········
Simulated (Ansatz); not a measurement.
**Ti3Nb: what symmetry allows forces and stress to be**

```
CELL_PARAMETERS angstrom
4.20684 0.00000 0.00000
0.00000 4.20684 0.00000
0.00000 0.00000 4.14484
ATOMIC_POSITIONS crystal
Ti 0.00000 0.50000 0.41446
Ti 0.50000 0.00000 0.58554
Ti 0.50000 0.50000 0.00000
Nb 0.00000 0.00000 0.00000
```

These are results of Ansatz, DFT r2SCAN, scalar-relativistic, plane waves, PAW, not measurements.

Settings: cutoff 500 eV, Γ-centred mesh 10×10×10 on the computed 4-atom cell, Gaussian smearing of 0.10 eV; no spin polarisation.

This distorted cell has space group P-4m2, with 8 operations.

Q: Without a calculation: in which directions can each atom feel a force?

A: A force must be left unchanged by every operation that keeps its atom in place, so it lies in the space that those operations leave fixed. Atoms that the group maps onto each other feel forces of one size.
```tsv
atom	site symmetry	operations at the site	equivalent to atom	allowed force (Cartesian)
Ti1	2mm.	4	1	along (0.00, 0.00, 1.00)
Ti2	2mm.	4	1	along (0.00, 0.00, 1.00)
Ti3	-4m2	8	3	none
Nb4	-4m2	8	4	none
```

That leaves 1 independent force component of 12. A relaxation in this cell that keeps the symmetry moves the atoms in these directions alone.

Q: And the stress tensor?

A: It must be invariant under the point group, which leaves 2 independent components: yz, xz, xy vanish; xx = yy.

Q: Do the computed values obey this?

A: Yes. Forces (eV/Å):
········

▶ **REQUIRED ACTION**
Using the entries above, give back exactly the line containing "This distorted cell", the line containing "Q: Do the computed values obey this?", and every line between them, and nothing else.

▶ **WRITTEN SOLUTION**
This distorted cell has space group P-4m2, with 8 operations.

Q: Without a calculation: in which directions can each atom feel a force?

A: A force must be left unchanged by every operation that keeps its atom in place, so it lies in the space that those operations leave fixed. Atoms that the group maps onto each other feel forces of one size.
```tsv
atom	site symmetry	operations at the site	equivalent to atom	allowed force (Cartesian)
Ti1	2mm.	4	1	along (0.00, 0.00, 1.00)
Ti2	2mm.	4	1	along (0.00, 0.00, 1.00)
Ti3	-4m2	8	3	none
Nb4	-4m2	8	4	none
```

That leaves 1 independent force component of 12. A relaxation in this cell that keeps the symmetry moves the atoms in these directions alone.

Q: And the stress tensor?

A: It must be invariant under the point group, which leaves 2 independent components: yz, xz, xy vanish; xx = yy.

Q: Do the computed values obey this?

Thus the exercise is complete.